• _Information provided_
====================
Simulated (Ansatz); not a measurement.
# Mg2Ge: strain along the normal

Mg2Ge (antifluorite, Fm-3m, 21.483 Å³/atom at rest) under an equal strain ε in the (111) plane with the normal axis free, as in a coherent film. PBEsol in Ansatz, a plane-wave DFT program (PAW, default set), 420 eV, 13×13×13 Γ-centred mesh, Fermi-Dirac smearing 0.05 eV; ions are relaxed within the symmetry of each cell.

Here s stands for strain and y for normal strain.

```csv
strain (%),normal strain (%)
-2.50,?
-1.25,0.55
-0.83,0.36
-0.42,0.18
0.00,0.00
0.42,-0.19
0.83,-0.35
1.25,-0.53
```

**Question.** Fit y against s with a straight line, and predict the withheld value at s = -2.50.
====================

Reproduce the entries above in full, verbatim.

• _Task answer_
Simulated (Ansatz); not a measurement.
# Mg2Ge: strain along the normal

Mg2Ge (antifluorite, Fm-3m, 21.483 Å³/atom at rest) under an equal strain ε in the (111) plane with the normal axis free, as in a coherent film. PBEsol in Ansatz, a plane-wave DFT program (PAW, default set), 420 eV, 13×13×13 Γ-centred mesh, Fermi-Dirac smearing 0.05 eV; ions are relaxed within the symmetry of each cell.

Here s stands for strain and y for normal strain.

```csv
strain (%),normal strain (%)
-2.50,?
-1.25,0.55
-0.83,0.36
-0.42,0.18
0.00,0.00
0.42,-0.19
0.83,-0.35
1.25,-0.53
```

**Question.** Fit y against s with a straight line, and predict the withheld value at s = -2.50.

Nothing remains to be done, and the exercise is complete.